■ **Exercise**: Only certain lines below are wanted: those starting at the line containing "The starting structure**" and ending at the line containing "is cut from**", both included, each retyped exactly.

■ **Information supplied**:
⁂

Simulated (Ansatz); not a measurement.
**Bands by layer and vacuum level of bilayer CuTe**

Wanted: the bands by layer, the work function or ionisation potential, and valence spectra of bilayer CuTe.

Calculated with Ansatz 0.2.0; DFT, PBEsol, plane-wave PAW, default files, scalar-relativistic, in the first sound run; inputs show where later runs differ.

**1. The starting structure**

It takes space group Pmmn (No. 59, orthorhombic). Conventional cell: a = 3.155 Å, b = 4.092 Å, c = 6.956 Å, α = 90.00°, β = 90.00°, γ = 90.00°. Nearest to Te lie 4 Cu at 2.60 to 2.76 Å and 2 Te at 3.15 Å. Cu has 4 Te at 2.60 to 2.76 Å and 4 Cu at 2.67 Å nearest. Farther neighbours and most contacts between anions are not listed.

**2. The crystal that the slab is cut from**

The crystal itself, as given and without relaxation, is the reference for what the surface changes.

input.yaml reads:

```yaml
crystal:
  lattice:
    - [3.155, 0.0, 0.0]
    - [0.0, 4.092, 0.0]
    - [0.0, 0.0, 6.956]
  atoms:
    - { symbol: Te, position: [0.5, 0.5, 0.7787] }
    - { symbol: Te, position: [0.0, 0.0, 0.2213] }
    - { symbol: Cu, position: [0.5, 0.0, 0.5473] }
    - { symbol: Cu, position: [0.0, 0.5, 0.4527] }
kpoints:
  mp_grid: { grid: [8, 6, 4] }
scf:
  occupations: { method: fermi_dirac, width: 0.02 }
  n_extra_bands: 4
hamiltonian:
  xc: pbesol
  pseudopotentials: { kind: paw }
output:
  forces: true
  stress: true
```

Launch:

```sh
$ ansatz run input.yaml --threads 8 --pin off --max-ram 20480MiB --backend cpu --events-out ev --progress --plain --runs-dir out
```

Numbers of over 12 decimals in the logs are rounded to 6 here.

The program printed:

⁂

■ **Response box**:
**1. The starting structure**

It takes space group Pmmn (No. 59, orthorhombic). Conventional cell: a = 3.155 Å, b = 4.092 Å, c = 6.956 Å, α = 90.00°, β = 90.00°, γ = 90.00°. Nearest to Te lie 4 Cu at 2.60 to 2.76 Å and 2 Te at 3.15 Å. Cu has 4 Te at 2.60 to 2.76 Å and 4 Cu at 2.67 Å nearest. Farther neighbours and most contacts between anions are not listed.

**2. The crystal that the slab is cut from**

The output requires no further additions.